(Stored data Opens)

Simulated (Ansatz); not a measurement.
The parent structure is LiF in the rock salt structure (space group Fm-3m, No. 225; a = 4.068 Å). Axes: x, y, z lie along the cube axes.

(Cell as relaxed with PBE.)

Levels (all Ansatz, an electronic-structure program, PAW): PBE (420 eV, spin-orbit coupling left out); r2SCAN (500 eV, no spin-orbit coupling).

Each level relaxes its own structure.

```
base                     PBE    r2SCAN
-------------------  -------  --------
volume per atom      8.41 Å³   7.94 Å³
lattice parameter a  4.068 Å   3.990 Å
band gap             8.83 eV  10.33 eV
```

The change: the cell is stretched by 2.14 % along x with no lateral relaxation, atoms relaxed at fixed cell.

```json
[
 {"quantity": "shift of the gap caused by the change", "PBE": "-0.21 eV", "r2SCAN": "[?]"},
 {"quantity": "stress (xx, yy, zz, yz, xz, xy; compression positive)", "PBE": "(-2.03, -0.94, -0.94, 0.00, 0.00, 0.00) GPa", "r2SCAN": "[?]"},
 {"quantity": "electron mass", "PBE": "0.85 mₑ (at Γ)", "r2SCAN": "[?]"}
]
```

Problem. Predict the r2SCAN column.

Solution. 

(Stored data Closes)

→ **Work item**
In full and without alteration, transcribe the entries above.

→ **Response area**
Simulated (Ansatz); not a measurement.
The parent structure is LiF in the rock salt structure (space group Fm-3m, No. 225; a = 4.068 Å). Axes: x, y, z lie along the cube axes.

(Cell as relaxed with PBE.)

Levels (all Ansatz, an electronic-structure program, PAW): PBE (420 eV, spin-orbit coupling left out); r2SCAN (500 eV, no spin-orbit coupling).

Each level relaxes its own structure.

```
base                     PBE    r2SCAN
-------------------  -------  --------
volume per atom      8.41 Å³   7.94 Å³
lattice parameter a  4.068 Å   3.990 Å
band gap             8.83 eV  10.33 eV
```

The change: the cell is stretched by 2.14 % along x with no lateral relaxation, atoms relaxed at fixed cell.

```json
[
 {"quantity": "shift of the gap caused by the change", "PBE": "-0.21 eV", "r2SCAN": "[?]"},
 {"quantity": "stress (xx, yy, zz, yz, xz, xy; compression positive)", "PBE": "(-2.03, -0.94, -0.94, 0.00, 0.00, 0.00) GPa", "r2SCAN": "[?]"},
 {"quantity": "electron mass", "PBE": "0.85 mₑ (at Γ)", "r2SCAN": "[?]"}
]
```

Problem. Predict the r2SCAN column.

Solution. 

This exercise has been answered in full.